» ACTION ITEM:
Once the records have been read, set every one down as it stands.

» MATERIAL SHOWN:
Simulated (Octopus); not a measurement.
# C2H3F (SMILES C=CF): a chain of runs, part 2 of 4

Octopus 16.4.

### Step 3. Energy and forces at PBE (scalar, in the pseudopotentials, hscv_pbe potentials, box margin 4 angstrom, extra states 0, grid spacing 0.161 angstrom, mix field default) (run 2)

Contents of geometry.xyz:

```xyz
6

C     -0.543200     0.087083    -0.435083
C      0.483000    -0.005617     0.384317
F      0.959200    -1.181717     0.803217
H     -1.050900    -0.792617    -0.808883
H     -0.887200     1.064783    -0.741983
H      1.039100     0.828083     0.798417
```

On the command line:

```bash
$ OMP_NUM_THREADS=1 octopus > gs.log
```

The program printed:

» TASK OUTPUT:
Simulated (Octopus); not a measurement.
# C2H3F (SMILES C=CF): a chain of runs, part 2 of 4

Octopus 16.4.

### Step 3. Energy and forces at PBE (scalar, in the pseudopotentials, hscv_pbe potentials, box margin 4 angstrom, extra states 0, grid spacing 0.161 angstrom, mix field default) (run 2)

Contents of geometry.xyz:

```xyz
6

C     -0.543200     0.087083    -0.435083
C      0.483000    -0.005617     0.384317
F      0.959200    -1.181717     0.803217
H     -1.050900    -0.792617    -0.808883
H     -0.887200     1.064783    -0.741983
H      1.039100     0.828083     0.798417
```

On the command line:

```bash
$ OMP_NUM_THREADS=1 octopus > gs.log
```

The program printed:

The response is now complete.